**Dataset records**.
━━━━━━━━━━━━━━━━━━━━
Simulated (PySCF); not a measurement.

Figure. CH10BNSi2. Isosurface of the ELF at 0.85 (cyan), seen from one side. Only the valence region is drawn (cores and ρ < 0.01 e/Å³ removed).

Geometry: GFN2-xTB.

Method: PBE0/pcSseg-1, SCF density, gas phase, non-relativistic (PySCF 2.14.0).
━━━━━━━━━━━━━━━━━━━━

**Work order**. Please copy the whole of the material exactly as written.

**Worked solution**.
Simulated (PySCF); not a measurement.

Figure. CH10BNSi2. Isosurface of the ELF at 0.85 (cyan), seen from one side. Only the valence region is drawn (cores and ρ < 0.01 e/Å³ removed).

Geometry: GFN2-xTB.

Method: PBE0/pcSseg-1, SCF density, gas phase, non-relativistic (PySCF 2.14.0).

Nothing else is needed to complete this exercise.